■ Required action ■
Extract, unchanged, each line of the listing below from its first line through the line that contains "Computed with DFT", inclusive, and nothing else.

····················

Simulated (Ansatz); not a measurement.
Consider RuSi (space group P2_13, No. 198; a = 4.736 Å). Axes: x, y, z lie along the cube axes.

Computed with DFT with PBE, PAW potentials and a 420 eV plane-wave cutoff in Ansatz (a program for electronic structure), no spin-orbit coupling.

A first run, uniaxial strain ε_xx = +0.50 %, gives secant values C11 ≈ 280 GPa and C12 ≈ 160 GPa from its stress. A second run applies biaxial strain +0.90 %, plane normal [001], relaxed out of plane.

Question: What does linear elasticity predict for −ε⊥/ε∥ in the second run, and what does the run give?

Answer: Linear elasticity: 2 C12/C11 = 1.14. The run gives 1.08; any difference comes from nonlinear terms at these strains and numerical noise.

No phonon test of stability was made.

····················

■ Result ■
Simulated (Ansatz); not a measurement.
Consider RuSi (space group P2_13, No. 198; a = 4.736 Å). Axes: x, y, z lie along the cube axes.

Computed with DFT with PBE, PAW potentials and a 420 eV plane-wave cutoff in Ansatz (a program for electronic structure), no spin-orbit coupling.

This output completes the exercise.